Task item:
Write out all of the records, keeping each one exactly as written.

○ ○ ○

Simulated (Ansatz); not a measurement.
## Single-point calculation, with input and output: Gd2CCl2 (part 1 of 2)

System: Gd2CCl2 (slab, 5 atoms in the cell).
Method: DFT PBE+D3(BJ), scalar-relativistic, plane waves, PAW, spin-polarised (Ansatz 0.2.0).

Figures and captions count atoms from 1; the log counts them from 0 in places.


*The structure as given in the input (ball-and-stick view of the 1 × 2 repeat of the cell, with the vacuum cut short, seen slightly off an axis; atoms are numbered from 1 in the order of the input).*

○ ○ ○

Response:
Simulated (Ansatz); not a measurement.
## Single-point calculation, with input and output: Gd2CCl2 (part 1 of 2)

System: Gd2CCl2 (slab, 5 atoms in the cell).
Method: DFT PBE+D3(BJ), scalar-relativistic, plane waves, PAW, spin-polarised (Ansatz 0.2.0).

Figures and captions count atoms from 1; the log counts them from 0 in places.


*The structure as given in the input (ball-and-stick view of the 1 × 2 repeat of the cell, with the vacuum cut short, seen slightly off an axis; atoms are numbered from 1 in the order of the input).*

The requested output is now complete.